* **Work order**:
All entries are to be retyped without alteration.

Extracted material START
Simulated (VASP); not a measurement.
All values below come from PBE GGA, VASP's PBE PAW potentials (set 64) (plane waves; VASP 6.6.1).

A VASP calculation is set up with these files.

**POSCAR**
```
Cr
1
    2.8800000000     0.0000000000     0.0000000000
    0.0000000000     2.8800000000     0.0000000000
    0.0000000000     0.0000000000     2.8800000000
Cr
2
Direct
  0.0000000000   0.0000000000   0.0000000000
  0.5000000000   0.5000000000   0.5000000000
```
Extracted material END

* **Task solution**:
Simulated (VASP); not a measurement.
All values below come from PBE GGA, VASP's PBE PAW potentials (set 64) (plane waves; VASP 6.6.1).

A VASP calculation is set up with these files.

**POSCAR**
```
Cr
1
    2.8800000000     0.0000000000     0.0000000000
    0.0000000000     2.8800000000     0.0000000000
    0.0000000000     0.0000000000     2.8800000000
Cr
2
Direct
  0.0000000000   0.0000000000   0.0000000000
  0.5000000000   0.5000000000   0.5000000000
```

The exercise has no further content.